**ASSIGNED TASK**
Print the data that follows, exactly and completely.

START SUPPLIED MATERIAL
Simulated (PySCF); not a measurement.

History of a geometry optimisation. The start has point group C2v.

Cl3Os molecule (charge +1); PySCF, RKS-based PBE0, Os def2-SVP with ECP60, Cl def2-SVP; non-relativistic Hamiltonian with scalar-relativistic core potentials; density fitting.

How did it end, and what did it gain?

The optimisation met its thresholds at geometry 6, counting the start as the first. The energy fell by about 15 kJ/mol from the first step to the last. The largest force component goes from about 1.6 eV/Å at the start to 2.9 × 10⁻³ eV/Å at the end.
END SUPPLIED MATERIAL

**PROBLEM SOLUTION**
Simulated (PySCF); not a measurement.

History of a geometry optimisation. The start has point group C2v.

Cl3Os molecule (charge +1); PySCF, RKS-based PBE0, Os def2-SVP with ECP60, Cl def2-SVP; non-relativistic Hamiltonian with scalar-relativistic core potentials; density fitting.

How did it end, and what did it gain?

The optimisation met its thresholds at geometry 6, counting the start as the first. The energy fell by about 15 kJ/mol from the first step to the last. The largest force component goes from about 1.6 eV/Å at the start to 2.9 × 10⁻³ eV/Å at the end.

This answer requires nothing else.